> **Requirement**: Type every record exactly as it appears.

——
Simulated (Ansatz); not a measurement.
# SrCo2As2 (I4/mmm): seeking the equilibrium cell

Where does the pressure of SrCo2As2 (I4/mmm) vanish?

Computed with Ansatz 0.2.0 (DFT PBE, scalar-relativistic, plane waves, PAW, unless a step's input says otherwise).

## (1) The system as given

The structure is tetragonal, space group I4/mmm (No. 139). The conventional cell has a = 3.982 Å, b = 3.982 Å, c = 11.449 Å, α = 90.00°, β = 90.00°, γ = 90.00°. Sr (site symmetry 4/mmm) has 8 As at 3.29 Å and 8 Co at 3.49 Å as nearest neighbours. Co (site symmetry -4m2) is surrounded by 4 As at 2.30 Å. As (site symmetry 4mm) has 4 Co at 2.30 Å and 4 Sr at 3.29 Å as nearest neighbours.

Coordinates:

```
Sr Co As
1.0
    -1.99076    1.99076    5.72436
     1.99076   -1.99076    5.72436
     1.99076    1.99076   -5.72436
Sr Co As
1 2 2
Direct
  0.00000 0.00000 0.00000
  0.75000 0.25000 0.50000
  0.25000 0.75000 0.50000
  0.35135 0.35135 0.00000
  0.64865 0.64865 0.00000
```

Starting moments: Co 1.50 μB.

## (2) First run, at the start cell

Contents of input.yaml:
——

> **Written solution**:
Simulated (Ansatz); not a measurement.
# SrCo2As2 (I4/mmm): seeking the equilibrium cell

Where does the pressure of SrCo2As2 (I4/mmm) vanish?

Computed with Ansatz 0.2.0 (DFT PBE, scalar-relativistic, plane waves, PAW, unless a step's input says otherwise).

## (1) The system as given

The structure is tetragonal, space group I4/mmm (No. 139). The conventional cell has a = 3.982 Å, b = 3.982 Å, c = 11.449 Å, α = 90.00°, β = 90.00°, γ = 90.00°. Sr (site symmetry 4/mmm) has 8 As at 3.29 Å and 8 Co at 3.49 Å as nearest neighbours. Co (site symmetry -4m2) is surrounded by 4 As at 2.30 Å. As (site symmetry 4mm) has 4 Co at 2.30 Å and 4 Sr at 3.29 Å as nearest neighbours.

Coordinates:

```
Sr Co As
1.0
    -1.99076    1.99076    5.72436
     1.99076   -1.99076    5.72436
     1.99076    1.99076   -5.72436
Sr Co As
1 2 2
Direct
  0.00000 0.00000 0.00000
  0.75000 0.25000 0.50000
  0.25000 0.75000 0.50000
  0.35135 0.35135 0.00000
  0.64865 0.64865 0.00000
```

Starting moments: Co 1.50 μB.

## (2) First run, at the start cell

Contents of input.yaml:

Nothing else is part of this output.